Work instruction: Write out the full listing again. Make no alterations.

Supplied information:
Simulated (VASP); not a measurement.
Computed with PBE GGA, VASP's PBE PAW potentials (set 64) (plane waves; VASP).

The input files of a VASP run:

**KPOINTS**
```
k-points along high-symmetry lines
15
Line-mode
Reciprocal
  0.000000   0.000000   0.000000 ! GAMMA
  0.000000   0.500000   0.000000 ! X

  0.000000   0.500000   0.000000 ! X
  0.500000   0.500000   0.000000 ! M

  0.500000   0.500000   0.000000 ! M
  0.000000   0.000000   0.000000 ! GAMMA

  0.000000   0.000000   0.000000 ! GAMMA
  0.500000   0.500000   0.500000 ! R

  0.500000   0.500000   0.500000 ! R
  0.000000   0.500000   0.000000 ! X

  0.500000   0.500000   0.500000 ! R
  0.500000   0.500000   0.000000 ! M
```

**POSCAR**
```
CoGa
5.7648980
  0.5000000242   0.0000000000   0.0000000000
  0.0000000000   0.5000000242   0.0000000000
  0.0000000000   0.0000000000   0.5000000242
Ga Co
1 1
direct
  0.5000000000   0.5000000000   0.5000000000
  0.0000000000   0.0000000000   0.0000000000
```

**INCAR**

Exercise output:
Simulated (VASP); not a measurement.
Computed with PBE GGA, VASP's PBE PAW potentials (set 64) (plane waves; VASP).

The input files of a VASP run:

**KPOINTS**
```
k-points along high-symmetry lines
15
Line-mode
Reciprocal
  0.000000   0.000000   0.000000 ! GAMMA
  0.000000   0.500000   0.000000 ! X

  0.000000   0.500000   0.000000 ! X
  0.500000   0.500000   0.000000 ! M

  0.500000   0.500000   0.000000 ! M
  0.000000   0.000000   0.000000 ! GAMMA

  0.000000   0.000000   0.000000 ! GAMMA
  0.500000   0.500000   0.500000 ! R

  0.500000   0.500000   0.500000 ! R
  0.000000   0.500000   0.000000 ! X

  0.500000   0.500000   0.500000 ! R
  0.500000   0.500000   0.000000 ! M
```

**POSCAR**
```
CoGa
5.7648980
  0.5000000242   0.0000000000   0.0000000000
  0.0000000000   0.5000000242   0.0000000000
  0.0000000000   0.0000000000   0.5000000242
Ga Co
1 1
direct
  0.5000000000   0.5000000000   0.5000000000
  0.0000000000   0.0000000000   0.0000000000
```

**INCAR**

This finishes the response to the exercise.